BRIEF –
Each line of the material should be output exactly as shown.

--- --- ---

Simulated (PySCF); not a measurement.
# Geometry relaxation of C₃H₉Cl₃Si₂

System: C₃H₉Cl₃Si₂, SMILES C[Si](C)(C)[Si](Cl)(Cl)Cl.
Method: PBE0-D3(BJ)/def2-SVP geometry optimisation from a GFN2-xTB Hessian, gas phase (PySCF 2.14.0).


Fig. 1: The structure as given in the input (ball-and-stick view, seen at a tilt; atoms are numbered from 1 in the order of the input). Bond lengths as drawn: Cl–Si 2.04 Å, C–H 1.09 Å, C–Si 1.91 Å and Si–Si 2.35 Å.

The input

--- --- ---

TASK RESPONSE –
Simulated (PySCF); not a measurement.
# Geometry relaxation of C₃H₉Cl₃Si₂

System: C₃H₉Cl₃Si₂, SMILES C[Si](C)(C)[Si](Cl)(Cl)Cl.
Method: PBE0-D3(BJ)/def2-SVP geometry optimisation from a GFN2-xTB Hessian, gas phase (PySCF 2.14.0).


Fig. 1: The structure as given in the input (ball-and-stick view, seen at a tilt; atoms are numbered from 1 in the order of the input). Bond lengths as drawn: Cl–Si 2.04 Å, C–H 1.09 Å, C–Si 1.91 Å and Si–Si 2.35 Å.

The input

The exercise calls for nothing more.